**Work instruction**. Output the data that follows exactly, line for line.

**Information given**.
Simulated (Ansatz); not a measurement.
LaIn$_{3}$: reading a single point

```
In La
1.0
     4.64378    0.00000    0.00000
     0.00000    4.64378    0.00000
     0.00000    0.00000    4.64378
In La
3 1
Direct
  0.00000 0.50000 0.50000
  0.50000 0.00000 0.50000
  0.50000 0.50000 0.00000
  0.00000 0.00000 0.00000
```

**Task solution**.
Simulated (Ansatz); not a measurement.
LaIn$_{3}$: reading a single point

```
In La
1.0
     4.64378    0.00000    0.00000
     0.00000    4.64378    0.00000
     0.00000    0.00000    4.64378
In La
3 1
Direct
  0.00000 0.50000 0.50000
  0.50000 0.00000 0.50000
  0.50000 0.50000 0.00000
  0.00000 0.00000 0.00000
```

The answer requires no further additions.